ENTRIES SUPPLIED
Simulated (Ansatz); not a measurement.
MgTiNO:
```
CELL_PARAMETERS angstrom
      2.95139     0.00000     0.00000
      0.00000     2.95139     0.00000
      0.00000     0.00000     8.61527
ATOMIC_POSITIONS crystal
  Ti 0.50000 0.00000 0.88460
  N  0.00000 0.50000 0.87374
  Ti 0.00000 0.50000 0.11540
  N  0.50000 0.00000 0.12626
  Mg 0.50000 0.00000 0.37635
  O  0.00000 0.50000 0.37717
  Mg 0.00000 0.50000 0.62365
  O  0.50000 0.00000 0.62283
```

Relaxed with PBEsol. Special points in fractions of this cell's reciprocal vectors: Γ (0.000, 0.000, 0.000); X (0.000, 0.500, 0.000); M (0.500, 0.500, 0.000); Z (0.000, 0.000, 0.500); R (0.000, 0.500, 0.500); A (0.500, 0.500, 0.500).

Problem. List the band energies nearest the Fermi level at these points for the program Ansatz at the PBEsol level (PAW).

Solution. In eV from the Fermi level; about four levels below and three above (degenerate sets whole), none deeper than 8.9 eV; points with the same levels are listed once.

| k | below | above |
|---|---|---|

WORK INSTRUCTION
Only the lines above starting at the one containing "Problem. List the" and ending at the one containing "below | above |", both included, are to be returned, exactly as they read.

REPLY
Problem. List the band energies nearest the Fermi level at these points for the program Ansatz at the PBEsol level (PAW).

Solution. In eV from the Fermi level; about four levels below and three above (degenerate sets whole), none deeper than 8.9 eV; points with the same levels are listed once.

| k | below | above |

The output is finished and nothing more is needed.